Activity:
Nothing but an exact copy of the listing should appear in the response.

Data section:
-----

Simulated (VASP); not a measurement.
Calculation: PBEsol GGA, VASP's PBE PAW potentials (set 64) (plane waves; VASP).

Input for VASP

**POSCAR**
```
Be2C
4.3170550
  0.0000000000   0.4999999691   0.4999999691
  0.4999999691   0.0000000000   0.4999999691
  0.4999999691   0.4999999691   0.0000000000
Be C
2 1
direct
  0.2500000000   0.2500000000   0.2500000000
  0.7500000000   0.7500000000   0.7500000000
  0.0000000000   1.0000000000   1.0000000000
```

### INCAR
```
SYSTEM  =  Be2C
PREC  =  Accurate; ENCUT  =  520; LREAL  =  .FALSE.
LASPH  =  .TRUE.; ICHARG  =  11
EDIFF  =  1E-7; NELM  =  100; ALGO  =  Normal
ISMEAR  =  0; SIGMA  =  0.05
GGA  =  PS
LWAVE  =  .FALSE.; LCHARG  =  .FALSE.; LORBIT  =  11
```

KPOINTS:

-----

Answer area:
Simulated (VASP); not a measurement.
Calculation: PBEsol GGA, VASP's PBE PAW potentials (set 64) (plane waves; VASP).

Input for VASP

**POSCAR**
```
Be2C
4.3170550
  0.0000000000   0.4999999691   0.4999999691
  0.4999999691   0.0000000000   0.4999999691
  0.4999999691   0.4999999691   0.0000000000
Be C
2 1
direct
  0.2500000000   0.2500000000   0.2500000000
  0.7500000000   0.7500000000   0.7500000000
  0.0000000000   1.0000000000   1.0000000000
```

### INCAR
```
SYSTEM  =  Be2C
PREC  =  Accurate; ENCUT  =  520; LREAL  =  .FALSE.
LASPH  =  .TRUE.; ICHARG  =  11
EDIFF  =  1E-7; NELM  =  100; ALGO  =  Normal
ISMEAR  =  0; SIGMA  =  0.05
GGA  =  PS
LWAVE  =  .FALSE.; LCHARG  =  .FALSE.; LORBIT  =  11
```

KPOINTS:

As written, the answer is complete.